- [Data to examine]
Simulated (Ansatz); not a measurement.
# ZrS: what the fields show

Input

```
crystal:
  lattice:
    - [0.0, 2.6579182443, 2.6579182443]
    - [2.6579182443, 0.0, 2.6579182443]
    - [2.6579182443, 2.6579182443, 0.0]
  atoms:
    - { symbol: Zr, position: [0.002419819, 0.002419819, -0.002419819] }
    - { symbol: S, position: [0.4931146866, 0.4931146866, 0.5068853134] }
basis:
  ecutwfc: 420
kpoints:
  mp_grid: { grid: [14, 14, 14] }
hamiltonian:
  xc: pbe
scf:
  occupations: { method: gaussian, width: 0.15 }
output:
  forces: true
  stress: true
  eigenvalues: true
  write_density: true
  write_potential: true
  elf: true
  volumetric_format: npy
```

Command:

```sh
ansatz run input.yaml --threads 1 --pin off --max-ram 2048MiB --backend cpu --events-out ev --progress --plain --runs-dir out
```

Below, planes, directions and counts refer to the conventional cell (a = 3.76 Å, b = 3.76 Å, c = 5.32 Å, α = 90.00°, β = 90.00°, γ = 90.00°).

- [Activity]
The answer must be the data above, repeated exactly as it stands.

- [Task result]
Simulated (Ansatz); not a measurement.
# ZrS: what the fields show

Input

```
crystal:
  lattice:
    - [0.0, 2.6579182443, 2.6579182443]
    - [2.6579182443, 0.0, 2.6579182443]
    - [2.6579182443, 2.6579182443, 0.0]
  atoms:
    - { symbol: Zr, position: [0.002419819, 0.002419819, -0.002419819] }
    - { symbol: S, position: [0.4931146866, 0.4931146866, 0.5068853134] }
basis:
  ecutwfc: 420
kpoints:
  mp_grid: { grid: [14, 14, 14] }
hamiltonian:
  xc: pbe
scf:
  occupations: { method: gaussian, width: 0.15 }
output:
  forces: true
  stress: true
  eigenvalues: true
  write_density: true
  write_potential: true
  elf: true
  volumetric_format: npy
```

Command:

```sh
ansatz run input.yaml --threads 1 --pin off --max-ram 2048MiB --backend cpu --events-out ev --progress --plain --runs-dir out
```

Below, planes, directions and counts refer to the conventional cell (a = 3.76 Å, b = 3.76 Å, c = 5.32 Å, α = 90.00°, β = 90.00°, γ = 90.00°).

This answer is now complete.